◆ Entries provided
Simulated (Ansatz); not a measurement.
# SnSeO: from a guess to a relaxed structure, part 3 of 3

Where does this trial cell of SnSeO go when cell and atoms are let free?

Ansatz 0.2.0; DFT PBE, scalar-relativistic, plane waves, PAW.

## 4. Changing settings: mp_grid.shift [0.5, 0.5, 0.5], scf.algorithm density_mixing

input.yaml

◆ Activity
The full listing must be retyped exactly as it stands.

◆ Answer section
Simulated (Ansatz); not a measurement.
# SnSeO: from a guess to a relaxed structure, part 3 of 3

Where does this trial cell of SnSeO go when cell and atoms are let free?

Ansatz 0.2.0; DFT PBE, scalar-relativistic, plane waves, PAW.

## 4. Changing settings: mp_grid.shift [0.5, 0.5, 0.5], scf.algorithm density_mixing

input.yaml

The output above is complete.